◆ **Source data**
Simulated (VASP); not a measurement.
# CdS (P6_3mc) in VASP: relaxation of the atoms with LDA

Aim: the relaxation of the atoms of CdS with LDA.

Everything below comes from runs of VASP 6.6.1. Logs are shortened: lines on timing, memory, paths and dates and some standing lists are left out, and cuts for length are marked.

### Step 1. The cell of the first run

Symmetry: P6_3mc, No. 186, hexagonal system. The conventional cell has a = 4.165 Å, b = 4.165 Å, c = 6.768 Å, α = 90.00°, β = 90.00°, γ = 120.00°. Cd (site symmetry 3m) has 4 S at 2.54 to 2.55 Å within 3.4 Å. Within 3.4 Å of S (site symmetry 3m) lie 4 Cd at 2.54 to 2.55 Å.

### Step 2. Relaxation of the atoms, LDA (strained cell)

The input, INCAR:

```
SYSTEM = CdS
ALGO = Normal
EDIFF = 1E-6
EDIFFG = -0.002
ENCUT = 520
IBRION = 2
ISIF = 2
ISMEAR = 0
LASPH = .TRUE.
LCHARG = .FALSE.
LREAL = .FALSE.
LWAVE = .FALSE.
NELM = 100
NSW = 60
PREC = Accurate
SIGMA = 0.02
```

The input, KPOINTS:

◆ **Work task**
Above are some lines. Repeat exactly, and only, those from the line that has "Aim: the relaxation" through the line that has "### Step 1. The cell of the first run".

◆ **Response box**
Aim: the relaxation of the atoms of CdS with LDA.

Everything below comes from runs of VASP 6.6.1. Logs are shortened: lines on timing, memory, paths and dates and some standing lists are left out, and cuts for length are marked.

### Step 1. The cell of the first run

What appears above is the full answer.